_REQUIRED ACTION_
Lines after the one containing "Task: Is it" are to be omitted; print exactly each line from the start of the records up to and including it.

----- RECORDED INFORMATION

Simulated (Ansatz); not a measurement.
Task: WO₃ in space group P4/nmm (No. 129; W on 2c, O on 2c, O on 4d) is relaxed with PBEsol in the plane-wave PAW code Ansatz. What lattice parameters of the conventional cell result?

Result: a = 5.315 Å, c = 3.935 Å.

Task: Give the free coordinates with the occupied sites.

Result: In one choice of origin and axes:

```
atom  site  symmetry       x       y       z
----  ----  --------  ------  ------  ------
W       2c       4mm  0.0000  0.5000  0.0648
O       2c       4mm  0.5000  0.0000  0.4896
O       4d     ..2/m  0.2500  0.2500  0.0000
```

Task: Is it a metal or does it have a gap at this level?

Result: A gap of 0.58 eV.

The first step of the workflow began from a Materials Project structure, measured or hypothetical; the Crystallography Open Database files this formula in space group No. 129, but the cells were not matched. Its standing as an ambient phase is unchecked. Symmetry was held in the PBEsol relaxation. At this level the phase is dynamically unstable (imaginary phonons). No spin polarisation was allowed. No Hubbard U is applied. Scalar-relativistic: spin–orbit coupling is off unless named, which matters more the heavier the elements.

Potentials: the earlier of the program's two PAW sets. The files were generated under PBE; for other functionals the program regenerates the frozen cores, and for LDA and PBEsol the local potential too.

----------

_RESPONSE BOX_
Simulated (Ansatz); not a measurement.
Task: WO₃ in space group P4/nmm (No. 129; W on 2c, O on 2c, O on 4d) is relaxed with PBEsol in the plane-wave PAW code Ansatz. What lattice parameters of the conventional cell result?

Result: a = 5.315 Å, c = 3.935 Å.

Task: Give the free coordinates with the occupied sites.

Result: In one choice of origin and axes:

```
atom  site  symmetry       x       y       z
----  ----  --------  ------  ------  ------
W       2c       4mm  0.0000  0.5000  0.0648
O       2c       4mm  0.5000  0.0000  0.4896
O       4d     ..2/m  0.2500  0.2500  0.0000
```

Task: Is it a metal or does it have a gap at this level?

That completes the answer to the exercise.